Assigned task: Repeat exactly the lines from the start of the records below through the line that contains "- r2SCAN, adsorption energy (eV): -0.30", including both.

Supplied material:
*****

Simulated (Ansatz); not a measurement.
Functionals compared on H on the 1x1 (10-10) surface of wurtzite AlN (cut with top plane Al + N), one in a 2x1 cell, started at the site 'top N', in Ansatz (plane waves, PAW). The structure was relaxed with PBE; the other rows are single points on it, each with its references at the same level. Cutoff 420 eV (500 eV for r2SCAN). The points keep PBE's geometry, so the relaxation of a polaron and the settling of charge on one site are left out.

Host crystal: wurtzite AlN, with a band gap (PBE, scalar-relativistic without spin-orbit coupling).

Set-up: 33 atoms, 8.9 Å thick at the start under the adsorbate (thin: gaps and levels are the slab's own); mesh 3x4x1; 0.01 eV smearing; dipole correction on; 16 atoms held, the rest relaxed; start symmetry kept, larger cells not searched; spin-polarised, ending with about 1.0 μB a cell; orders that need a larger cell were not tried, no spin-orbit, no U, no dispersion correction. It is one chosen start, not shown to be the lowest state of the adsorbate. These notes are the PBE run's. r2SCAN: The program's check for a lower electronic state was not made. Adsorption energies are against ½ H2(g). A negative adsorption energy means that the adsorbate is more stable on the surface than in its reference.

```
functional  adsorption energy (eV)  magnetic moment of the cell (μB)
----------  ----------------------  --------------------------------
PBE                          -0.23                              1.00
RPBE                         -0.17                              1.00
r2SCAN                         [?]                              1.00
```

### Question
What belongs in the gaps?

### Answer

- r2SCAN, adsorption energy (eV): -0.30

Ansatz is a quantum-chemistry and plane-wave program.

*****

Your response:
Simulated (Ansatz); not a measurement.
Functionals compared on H on the 1x1 (10-10) surface of wurtzite AlN (cut with top plane Al + N), one in a 2x1 cell, started at the site 'top N', in Ansatz (plane waves, PAW). The structure was relaxed with PBE; the other rows are single points on it, each with its references at the same level. Cutoff 420 eV (500 eV for r2SCAN). The points keep PBE's geometry, so the relaxation of a polaron and the settling of charge on one site are left out.

Host crystal: wurtzite AlN, with a band gap (PBE, scalar-relativistic without spin-orbit coupling).

Set-up: 33 atoms, 8.9 Å thick at the start under the adsorbate (thin: gaps and levels are the slab's own); mesh 3x4x1; 0.01 eV smearing; dipole correction on; 16 atoms held, the rest relaxed; start symmetry kept, larger cells not searched; spin-polarised, ending with about 1.0 μB a cell; orders that need a larger cell were not tried, no spin-orbit, no U, no dispersion correction. It is one chosen start, not shown to be the lowest state of the adsorbate. These notes are the PBE run's. r2SCAN: The program's check for a lower electronic state was not made. Adsorption energies are against ½ H2(g). A negative adsorption energy means that the adsorbate is more stable on the surface than in its reference.

```
functional  adsorption energy (eV)  magnetic moment of the cell (μB)
----------  ----------------------  --------------------------------
PBE                          -0.23                              1.00
RPBE                         -0.17                              1.00
r2SCAN                         [?]                              1.00
```

### Question
What belongs in the gaps?

### Answer

- r2SCAN, adsorption energy (eV): -0.30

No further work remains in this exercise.